*Supplied records*
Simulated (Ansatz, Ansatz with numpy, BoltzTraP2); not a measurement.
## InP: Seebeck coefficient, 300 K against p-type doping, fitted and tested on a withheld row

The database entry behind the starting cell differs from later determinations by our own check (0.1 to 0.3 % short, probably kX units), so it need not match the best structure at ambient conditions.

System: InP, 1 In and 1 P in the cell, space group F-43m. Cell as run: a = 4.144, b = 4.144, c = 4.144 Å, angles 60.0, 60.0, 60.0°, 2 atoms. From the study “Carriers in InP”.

*Task item*
Write down the entire listing above verbatim.

*Task solution*
Simulated (Ansatz, Ansatz with numpy, BoltzTraP2); not a measurement.
## InP: Seebeck coefficient, 300 K against p-type doping, fitted and tested on a withheld row

The database entry behind the starting cell differs from later determinations by our own check (0.1 to 0.3 % short, probably kX units), so it need not match the best structure at ambient conditions.

System: InP, 1 In and 1 P in the cell, space group F-43m. Cell as run: a = 4.144, b = 4.144, c = 4.144 Å, angles 60.0, 60.0, 60.0°, 2 atoms. From the study “Carriers in InP”.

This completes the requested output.